╭─ PROVIDED INFORMATION
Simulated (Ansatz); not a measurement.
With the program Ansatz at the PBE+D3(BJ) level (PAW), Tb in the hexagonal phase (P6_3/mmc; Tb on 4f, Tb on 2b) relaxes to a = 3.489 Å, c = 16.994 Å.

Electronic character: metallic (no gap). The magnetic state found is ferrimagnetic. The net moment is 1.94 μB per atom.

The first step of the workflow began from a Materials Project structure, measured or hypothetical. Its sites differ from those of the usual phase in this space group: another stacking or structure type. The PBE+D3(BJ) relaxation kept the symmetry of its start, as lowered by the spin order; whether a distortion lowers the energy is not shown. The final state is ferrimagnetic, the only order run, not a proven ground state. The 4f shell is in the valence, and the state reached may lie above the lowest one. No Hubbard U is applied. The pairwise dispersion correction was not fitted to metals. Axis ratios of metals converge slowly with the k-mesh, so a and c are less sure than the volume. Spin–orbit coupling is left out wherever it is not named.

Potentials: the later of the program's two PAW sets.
╰─

== WORK INSTRUCTION ==
The complete data above is to be written out again as it stands.

== TASK RESULT ==
Simulated (Ansatz); not a measurement.
With the program Ansatz at the PBE+D3(BJ) level (PAW), Tb in the hexagonal phase (P6_3/mmc; Tb on 4f, Tb on 2b) relaxes to a = 3.489 Å, c = 16.994 Å.

Electronic character: metallic (no gap). The magnetic state found is ferrimagnetic. The net moment is 1.94 μB per atom.

The first step of the workflow began from a Materials Project structure, measured or hypothetical. Its sites differ from those of the usual phase in this space group: another stacking or structure type. The PBE+D3(BJ) relaxation kept the symmetry of its start, as lowered by the spin order; whether a distortion lowers the energy is not shown. The final state is ferrimagnetic, the only order run, not a proven ground state. The 4f shell is in the valence, and the state reached may lie above the lowest one. No Hubbard U is applied. The pairwise dispersion correction was not fitted to metals. Axis ratios of metals converge slowly with the k-mesh, so a and c are less sure than the volume. Spin–orbit coupling is left out wherever it is not named.

Potentials: the later of the program's two PAW sets.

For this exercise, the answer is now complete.